* [Work item] Word for word, return the lines from the start of the entries below through the line that has "The calculation used".

·····
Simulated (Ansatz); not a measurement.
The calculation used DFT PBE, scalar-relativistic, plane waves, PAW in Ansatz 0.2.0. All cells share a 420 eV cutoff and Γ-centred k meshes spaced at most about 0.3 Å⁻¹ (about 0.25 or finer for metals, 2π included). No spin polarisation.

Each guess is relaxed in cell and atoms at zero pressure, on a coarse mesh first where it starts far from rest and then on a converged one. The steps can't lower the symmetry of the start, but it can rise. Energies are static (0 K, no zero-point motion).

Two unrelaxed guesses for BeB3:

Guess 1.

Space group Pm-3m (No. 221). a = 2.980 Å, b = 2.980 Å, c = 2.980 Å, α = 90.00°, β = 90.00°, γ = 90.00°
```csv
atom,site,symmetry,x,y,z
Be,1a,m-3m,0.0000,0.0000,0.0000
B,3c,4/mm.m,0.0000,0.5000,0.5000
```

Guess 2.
·····

* [Exercise output]
Simulated (Ansatz); not a measurement.
The calculation used DFT PBE, scalar-relativistic, plane waves, PAW in Ansatz 0.2.0. All cells share a 420 eV cutoff and Γ-centred k meshes spaced at most about 0.3 Å⁻¹ (about 0.25 or finer for metals, 2π included). No spin polarisation.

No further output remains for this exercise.